• _RECORDED DATA_:
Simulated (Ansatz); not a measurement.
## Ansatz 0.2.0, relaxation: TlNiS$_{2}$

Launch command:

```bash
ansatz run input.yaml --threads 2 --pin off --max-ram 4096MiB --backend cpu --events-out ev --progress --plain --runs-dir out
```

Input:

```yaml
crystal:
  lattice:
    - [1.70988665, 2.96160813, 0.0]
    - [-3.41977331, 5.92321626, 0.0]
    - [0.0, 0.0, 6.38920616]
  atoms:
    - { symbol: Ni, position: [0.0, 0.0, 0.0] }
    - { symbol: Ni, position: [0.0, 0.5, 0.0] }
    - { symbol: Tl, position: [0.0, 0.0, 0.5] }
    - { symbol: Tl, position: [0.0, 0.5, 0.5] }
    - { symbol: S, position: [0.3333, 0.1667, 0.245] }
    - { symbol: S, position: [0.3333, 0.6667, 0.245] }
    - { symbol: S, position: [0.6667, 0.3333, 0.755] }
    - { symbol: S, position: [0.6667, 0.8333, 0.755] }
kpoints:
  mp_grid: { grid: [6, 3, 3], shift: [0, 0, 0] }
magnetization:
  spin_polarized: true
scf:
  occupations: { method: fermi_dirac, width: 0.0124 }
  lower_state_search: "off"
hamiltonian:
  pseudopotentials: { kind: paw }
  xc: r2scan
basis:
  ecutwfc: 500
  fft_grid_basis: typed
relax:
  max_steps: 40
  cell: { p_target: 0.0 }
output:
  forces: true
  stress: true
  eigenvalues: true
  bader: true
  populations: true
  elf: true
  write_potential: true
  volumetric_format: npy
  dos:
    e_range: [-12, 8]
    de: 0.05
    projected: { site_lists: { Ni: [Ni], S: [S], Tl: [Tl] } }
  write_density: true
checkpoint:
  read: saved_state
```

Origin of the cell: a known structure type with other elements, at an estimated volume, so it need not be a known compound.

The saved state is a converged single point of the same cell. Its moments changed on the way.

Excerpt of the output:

• _TASK ITEM_: Look above and return each line of the records exactly, from the very first through the line with "The saved state", both included.

• _WORKED SOLUTION_:
Simulated (Ansatz); not a measurement.
## Ansatz 0.2.0, relaxation: TlNiS$_{2}$

Launch command:

```bash
ansatz run input.yaml --threads 2 --pin off --max-ram 4096MiB --backend cpu --events-out ev --progress --plain --runs-dir out
```

Input:

```yaml
crystal:
  lattice:
    - [1.70988665, 2.96160813, 0.0]
    - [-3.41977331, 5.92321626, 0.0]
    - [0.0, 0.0, 6.38920616]
  atoms:
    - { symbol: Ni, position: [0.0, 0.0, 0.0] }
    - { symbol: Ni, position: [0.0, 0.5, 0.0] }
    - { symbol: Tl, position: [0.0, 0.0, 0.5] }
    - { symbol: Tl, position: [0.0, 0.5, 0.5] }
    - { symbol: S, position: [0.3333, 0.1667, 0.245] }
    - { symbol: S, position: [0.3333, 0.6667, 0.245] }
    - { symbol: S, position: [0.6667, 0.3333, 0.755] }
    - { symbol: S, position: [0.6667, 0.8333, 0.755] }
kpoints:
  mp_grid: { grid: [6, 3, 3], shift: [0, 0, 0] }
magnetization:
  spin_polarized: true
scf:
  occupations: { method: fermi_dirac, width: 0.0124 }
  lower_state_search: "off"
hamiltonian:
  pseudopotentials: { kind: paw }
  xc: r2scan
basis:
  ecutwfc: 500
  fft_grid_basis: typed
relax:
  max_steps: 40
  cell: { p_target: 0.0 }
output:
  forces: true
  stress: true
  eigenvalues: true
  bader: true
  populations: true
  elf: true
  write_potential: true
  volumetric_format: npy
  dos:
    e_range: [-12, 8]
    de: 0.05
    projected: { site_lists: { Ni: [Ni], S: [S], Tl: [Tl] } }
  write_density: true
checkpoint:
  read: saved_state
```

Origin of the cell: a known structure type with other elements, at an estimated volume, so it need not be a known compound.

The saved state is a converged single point of the same cell. Its moments changed on the way.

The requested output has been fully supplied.